# ACTIVITY:
Print the listing below once more, unchanged.

# SUPPLIED INFORMATION:
▼▼▼
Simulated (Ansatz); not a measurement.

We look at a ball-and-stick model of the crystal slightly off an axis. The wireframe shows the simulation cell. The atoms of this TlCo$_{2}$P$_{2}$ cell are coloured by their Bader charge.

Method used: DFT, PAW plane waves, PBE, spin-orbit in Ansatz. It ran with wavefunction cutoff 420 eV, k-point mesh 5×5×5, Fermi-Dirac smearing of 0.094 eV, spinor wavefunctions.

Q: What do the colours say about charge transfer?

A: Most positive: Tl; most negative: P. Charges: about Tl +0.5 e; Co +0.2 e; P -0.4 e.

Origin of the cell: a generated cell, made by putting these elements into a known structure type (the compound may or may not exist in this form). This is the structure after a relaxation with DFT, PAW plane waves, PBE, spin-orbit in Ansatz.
▲▲▲

# WRITTEN ANSWER:
Simulated (Ansatz); not a measurement.

We look at a ball-and-stick model of the crystal slightly off an axis. The wireframe shows the simulation cell. The atoms of this TlCo$_{2}$P$_{2}$ cell are coloured by their Bader charge.

Method used: DFT, PAW plane waves, PBE, spin-orbit in Ansatz. It ran with wavefunction cutoff 420 eV, k-point mesh 5×5×5, Fermi-Dirac smearing of 0.094 eV, spinor wavefunctions.

Q: What do the colours say about charge transfer?

A: Most positive: Tl; most negative: P. Charges: about Tl +0.5 e; Co +0.2 e; P -0.4 e.

Origin of the cell: a generated cell, made by putting these elements into a known structure type (the compound may or may not exist in this form). This is the structure after a relaxation with DFT, PAW plane waves, PBE, spin-orbit in Ansatz.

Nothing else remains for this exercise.